***** STUDY MATERIAL *****
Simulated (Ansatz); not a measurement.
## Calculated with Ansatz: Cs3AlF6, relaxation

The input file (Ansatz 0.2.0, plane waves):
*****

Output the data once more, exactly as given.

Simulated (Ansatz); not a measurement.
## Calculated with Ansatz: Cs3AlF6, relaxation

The input file (Ansatz 0.2.0, plane waves):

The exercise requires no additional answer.